Entries provided
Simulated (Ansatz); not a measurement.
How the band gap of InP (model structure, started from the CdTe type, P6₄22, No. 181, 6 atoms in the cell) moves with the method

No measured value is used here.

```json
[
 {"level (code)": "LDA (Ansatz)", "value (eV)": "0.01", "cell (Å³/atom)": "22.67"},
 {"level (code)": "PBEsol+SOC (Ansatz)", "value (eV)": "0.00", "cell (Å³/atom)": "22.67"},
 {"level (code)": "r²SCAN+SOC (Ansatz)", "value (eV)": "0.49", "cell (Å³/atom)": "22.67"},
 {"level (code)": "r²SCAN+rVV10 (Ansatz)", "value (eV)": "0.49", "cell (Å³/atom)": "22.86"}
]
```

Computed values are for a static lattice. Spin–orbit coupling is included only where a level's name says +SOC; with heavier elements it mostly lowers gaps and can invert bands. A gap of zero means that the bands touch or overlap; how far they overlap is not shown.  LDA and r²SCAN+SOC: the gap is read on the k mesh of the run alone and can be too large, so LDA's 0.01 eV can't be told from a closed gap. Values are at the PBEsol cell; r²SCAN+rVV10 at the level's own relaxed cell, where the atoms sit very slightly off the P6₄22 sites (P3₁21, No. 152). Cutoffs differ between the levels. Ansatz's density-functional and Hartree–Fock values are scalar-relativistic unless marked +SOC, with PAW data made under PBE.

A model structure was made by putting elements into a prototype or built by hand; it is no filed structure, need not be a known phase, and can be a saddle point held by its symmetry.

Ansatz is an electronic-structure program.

Assignment
From the first line of the listing above through the line that contains "A model structure", set down each line without alteration, and nothing else.

Result
Simulated (Ansatz); not a measurement.
How the band gap of InP (model structure, started from the CdTe type, P6₄22, No. 181, 6 atoms in the cell) moves with the method

No measured value is used here.

```json
[
 {"level (code)": "LDA (Ansatz)", "value (eV)": "0.01", "cell (Å³/atom)": "22.67"},
 {"level (code)": "PBEsol+SOC (Ansatz)", "value (eV)": "0.00", "cell (Å³/atom)": "22.67"},
 {"level (code)": "r²SCAN+SOC (Ansatz)", "value (eV)": "0.49", "cell (Å³/atom)": "22.67"},
 {"level (code)": "r²SCAN+rVV10 (Ansatz)", "value (eV)": "0.49", "cell (Å³/atom)": "22.86"}
]
```

Computed values are for a static lattice. Spin–orbit coupling is included only where a level's name says +SOC; with heavier elements it mostly lowers gaps and can invert bands. A gap of zero means that the bands touch or overlap; how far they overlap is not shown.  LDA and r²SCAN+SOC: the gap is read on the k mesh of the run alone and can be too large, so LDA's 0.01 eV can't be told from a closed gap. Values are at the PBEsol cell; r²SCAN+rVV10 at the level's own relaxed cell, where the atoms sit very slightly off the P6₄22 sites (P3₁21, No. 152). Cutoffs differ between the levels. Ansatz's density-functional and Hartree–Fock values are scalar-relativistic unless marked +SOC, with PAW data made under PBE.

A model structure was made by putting elements into a prototype or built by hand; it is no filed structure, need not be a known phase, and can be a saddle point held by its symmetry.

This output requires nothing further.